BEGIN

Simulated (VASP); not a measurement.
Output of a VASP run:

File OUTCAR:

END

Work order: The reply must repeat all of the records precisely.

Response area:
Simulated (VASP); not a measurement.
Output of a VASP run:

File OUTCAR:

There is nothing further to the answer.